################
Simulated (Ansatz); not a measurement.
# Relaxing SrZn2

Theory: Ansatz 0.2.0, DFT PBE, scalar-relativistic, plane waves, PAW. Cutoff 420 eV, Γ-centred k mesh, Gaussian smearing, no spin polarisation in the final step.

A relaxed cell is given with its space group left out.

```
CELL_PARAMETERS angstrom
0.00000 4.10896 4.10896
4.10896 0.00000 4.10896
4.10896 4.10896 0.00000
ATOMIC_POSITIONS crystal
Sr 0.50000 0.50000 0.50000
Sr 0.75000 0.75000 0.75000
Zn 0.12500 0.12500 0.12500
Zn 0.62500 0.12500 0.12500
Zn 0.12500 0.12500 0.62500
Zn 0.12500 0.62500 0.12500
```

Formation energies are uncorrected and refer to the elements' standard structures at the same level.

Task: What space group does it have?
################

### [Assignment]
Write out all the material exactly.

### [Problem solution]
Simulated (Ansatz); not a measurement.
# Relaxing SrZn2

Theory: Ansatz 0.2.0, DFT PBE, scalar-relativistic, plane waves, PAW. Cutoff 420 eV, Γ-centred k mesh, Gaussian smearing, no spin polarisation in the final step.

A relaxed cell is given with its space group left out.

```
CELL_PARAMETERS angstrom
0.00000 4.10896 4.10896
4.10896 0.00000 4.10896
4.10896 4.10896 0.00000
ATOMIC_POSITIONS crystal
Sr 0.50000 0.50000 0.50000
Sr 0.75000 0.75000 0.75000
Zn 0.12500 0.12500 0.12500
Zn 0.62500 0.12500 0.12500
Zn 0.12500 0.12500 0.62500
Zn 0.12500 0.62500 0.12500
```

Formation energies are uncorrected and refer to the elements' standard structures at the same level.

Task: What space group does it have?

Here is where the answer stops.